WORK ITEM: Copy out again, unchanged, the listing below from the line that has "# Bands of PtS₂" through the line that has "conduction bottom |".

━━━━━━━━━━━━━━━━━━━━━━━━━━━━━━

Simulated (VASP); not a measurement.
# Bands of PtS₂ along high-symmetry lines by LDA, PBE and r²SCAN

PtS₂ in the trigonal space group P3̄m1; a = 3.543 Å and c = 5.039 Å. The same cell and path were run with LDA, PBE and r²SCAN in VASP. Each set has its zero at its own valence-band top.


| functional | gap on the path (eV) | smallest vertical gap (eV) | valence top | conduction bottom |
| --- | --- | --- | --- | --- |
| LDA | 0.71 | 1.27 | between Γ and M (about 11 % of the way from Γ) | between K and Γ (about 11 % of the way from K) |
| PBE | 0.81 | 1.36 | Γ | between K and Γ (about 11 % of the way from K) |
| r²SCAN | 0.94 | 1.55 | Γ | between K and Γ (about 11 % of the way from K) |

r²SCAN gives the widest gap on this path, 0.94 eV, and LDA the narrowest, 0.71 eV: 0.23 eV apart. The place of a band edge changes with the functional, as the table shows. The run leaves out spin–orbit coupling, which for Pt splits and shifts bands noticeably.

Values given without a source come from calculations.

━━━━━━━━━━━━━━━━━━━━━━━━━━━━━━

YOUR SOLUTION:
# Bands of PtS₂ along high-symmetry lines by LDA, PBE and r²SCAN

PtS₂ in the trigonal space group P3̄m1; a = 3.543 Å and c = 5.039 Å. The same cell and path were run with LDA, PBE and r²SCAN in VASP. Each set has its zero at its own valence-band top.


| functional | gap on the path (eV) | smallest vertical gap (eV) | valence top | conduction bottom |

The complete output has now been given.